● BRIEF
Exact repetition of every entry is required.

%%

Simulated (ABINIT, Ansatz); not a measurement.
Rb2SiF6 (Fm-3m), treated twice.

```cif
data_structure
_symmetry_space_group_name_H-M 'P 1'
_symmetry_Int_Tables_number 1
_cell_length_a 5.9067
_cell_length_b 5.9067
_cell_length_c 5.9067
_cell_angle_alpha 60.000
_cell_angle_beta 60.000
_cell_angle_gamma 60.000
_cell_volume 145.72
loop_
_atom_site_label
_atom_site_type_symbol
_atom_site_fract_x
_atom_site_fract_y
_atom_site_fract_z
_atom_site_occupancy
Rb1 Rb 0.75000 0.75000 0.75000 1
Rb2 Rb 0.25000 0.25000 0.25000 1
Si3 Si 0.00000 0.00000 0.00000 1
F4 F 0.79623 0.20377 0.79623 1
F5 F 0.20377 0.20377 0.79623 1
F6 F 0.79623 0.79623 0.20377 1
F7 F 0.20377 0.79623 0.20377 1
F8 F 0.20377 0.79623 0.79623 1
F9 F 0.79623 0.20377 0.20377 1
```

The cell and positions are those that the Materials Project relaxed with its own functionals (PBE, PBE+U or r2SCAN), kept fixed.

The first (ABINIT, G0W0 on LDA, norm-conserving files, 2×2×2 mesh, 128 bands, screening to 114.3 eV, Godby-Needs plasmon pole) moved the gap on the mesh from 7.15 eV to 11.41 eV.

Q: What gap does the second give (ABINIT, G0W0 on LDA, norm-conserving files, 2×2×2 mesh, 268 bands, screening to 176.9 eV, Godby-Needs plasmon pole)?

%%

● SOLUTION
Simulated (ABINIT, Ansatz); not a measurement.
Rb2SiF6 (Fm-3m), treated twice.

```cif
data_structure
_symmetry_space_group_name_H-M 'P 1'
_symmetry_Int_Tables_number 1
_cell_length_a 5.9067
_cell_length_b 5.9067
_cell_length_c 5.9067
_cell_angle_alpha 60.000
_cell_angle_beta 60.000
_cell_angle_gamma 60.000
_cell_volume 145.72
loop_
_atom_site_label
_atom_site_type_symbol
_atom_site_fract_x
_atom_site_fract_y
_atom_site_fract_z
_atom_site_occupancy
Rb1 Rb 0.75000 0.75000 0.75000 1
Rb2 Rb 0.25000 0.25000 0.25000 1
Si3 Si 0.00000 0.00000 0.00000 1
F4 F 0.79623 0.20377 0.79623 1
F5 F 0.20377 0.20377 0.79623 1
F6 F 0.79623 0.79623 0.20377 1
F7 F 0.20377 0.79623 0.20377 1
F8 F 0.20377 0.79623 0.79623 1
F9 F 0.79623 0.20377 0.20377 1
```

The cell and positions are those that the Materials Project relaxed with its own functionals (PBE, PBE+U or r2SCAN), kept fixed.

The first (ABINIT, G0W0 on LDA, norm-conserving files, 2×2×2 mesh, 128 bands, screening to 114.3 eV, Godby-Needs plasmon pole) moved the gap on the mesh from 7.15 eV to 11.41 eV.

Q: What gap does the second give (ABINIT, G0W0 on LDA, norm-conserving files, 2×2×2 mesh, 268 bands, screening to 176.9 eV, Godby-Needs plasmon pole)?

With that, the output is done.